Data section:
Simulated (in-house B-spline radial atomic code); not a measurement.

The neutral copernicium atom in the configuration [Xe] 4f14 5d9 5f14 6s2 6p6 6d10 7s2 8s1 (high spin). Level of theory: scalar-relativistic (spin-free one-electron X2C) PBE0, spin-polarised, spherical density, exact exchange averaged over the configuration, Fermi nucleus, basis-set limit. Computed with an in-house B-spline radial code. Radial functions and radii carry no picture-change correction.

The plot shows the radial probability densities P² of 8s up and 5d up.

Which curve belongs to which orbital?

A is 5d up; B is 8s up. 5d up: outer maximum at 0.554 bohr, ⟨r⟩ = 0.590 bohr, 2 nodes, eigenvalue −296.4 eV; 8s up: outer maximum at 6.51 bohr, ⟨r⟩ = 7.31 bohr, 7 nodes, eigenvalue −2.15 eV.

Activity:
When you reach the line in the material above that holds "The neutral copernicium", begin reproducing lines exactly, and stop after the line that holds "Which curve belongs to which orbital?".

Task solution:
The neutral copernicium atom in the configuration [Xe] 4f14 5d9 5f14 6s2 6p6 6d10 7s2 8s1 (high spin). Level of theory: scalar-relativistic (spin-free one-electron X2C) PBE0, spin-polarised, spherical density, exact exchange averaged over the configuration, Fermi nucleus, basis-set limit. Computed with an in-house B-spline radial code. Radial functions and radii carry no picture-change correction.

The plot shows the radial probability densities P² of 8s up and 5d up.

Which curve belongs to which orbital?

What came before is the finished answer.